---------- Information supplied
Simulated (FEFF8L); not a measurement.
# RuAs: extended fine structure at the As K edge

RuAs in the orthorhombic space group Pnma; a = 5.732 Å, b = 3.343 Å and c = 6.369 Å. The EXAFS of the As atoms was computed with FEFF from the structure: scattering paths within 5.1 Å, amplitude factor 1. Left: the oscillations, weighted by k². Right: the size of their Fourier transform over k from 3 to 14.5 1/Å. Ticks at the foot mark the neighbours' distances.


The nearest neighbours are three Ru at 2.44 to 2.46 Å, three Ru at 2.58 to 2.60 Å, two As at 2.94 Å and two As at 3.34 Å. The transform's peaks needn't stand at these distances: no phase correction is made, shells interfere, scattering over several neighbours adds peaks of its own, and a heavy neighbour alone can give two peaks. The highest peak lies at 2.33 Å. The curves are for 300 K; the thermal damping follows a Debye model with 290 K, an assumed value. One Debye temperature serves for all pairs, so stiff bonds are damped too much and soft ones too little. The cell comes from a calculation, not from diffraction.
--------------------

Activity: Set down verbatim only the lines between the start of the data above and the line with "RuAs in the", both boundaries included.

Response box:
Simulated (FEFF8L); not a measurement.
# RuAs: extended fine structure at the As K edge

RuAs in the orthorhombic space group Pnma; a = 5.732 Å, b = 3.343 Å and c = 6.369 Å. The EXAFS of the As atoms was computed with FEFF from the structure: scattering paths within 5.1 Å, amplitude factor 1. Left: the oscillations, weighted by k². Right: the size of their Fourier transform over k from 3 to 14.5 1/Å. Ticks at the foot mark the neighbours' distances.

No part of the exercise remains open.